> _WORK TASK_
Please reproduce exactly the lines from the start of the records through the one containing "The picture is", and nothing more.

> _PROVIDED INFORMATION_
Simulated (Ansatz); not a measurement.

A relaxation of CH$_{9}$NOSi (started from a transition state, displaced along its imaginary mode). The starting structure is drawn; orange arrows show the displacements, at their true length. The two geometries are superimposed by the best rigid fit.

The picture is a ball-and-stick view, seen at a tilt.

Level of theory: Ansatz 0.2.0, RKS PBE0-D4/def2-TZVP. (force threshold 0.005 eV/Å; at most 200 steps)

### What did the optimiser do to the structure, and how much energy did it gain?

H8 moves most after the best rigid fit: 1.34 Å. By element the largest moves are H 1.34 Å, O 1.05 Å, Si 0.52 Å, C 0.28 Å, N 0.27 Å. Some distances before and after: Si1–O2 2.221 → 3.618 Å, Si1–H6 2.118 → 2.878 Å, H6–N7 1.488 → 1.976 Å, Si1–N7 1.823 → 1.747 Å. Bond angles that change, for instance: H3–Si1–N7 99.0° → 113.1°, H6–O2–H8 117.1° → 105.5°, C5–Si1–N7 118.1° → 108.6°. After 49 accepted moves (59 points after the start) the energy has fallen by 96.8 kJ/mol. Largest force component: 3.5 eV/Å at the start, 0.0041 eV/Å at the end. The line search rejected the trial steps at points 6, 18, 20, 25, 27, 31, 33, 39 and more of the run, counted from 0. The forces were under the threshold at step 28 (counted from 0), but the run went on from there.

> _WRITTEN ANSWER_
Simulated (Ansatz); not a measurement.

A relaxation of CH$_{9}$NOSi (started from a transition state, displaced along its imaginary mode). The starting structure is drawn; orange arrows show the displacements, at their true length. The two geometries are superimposed by the best rigid fit.

The picture is a ball-and-stick view, seen at a tilt.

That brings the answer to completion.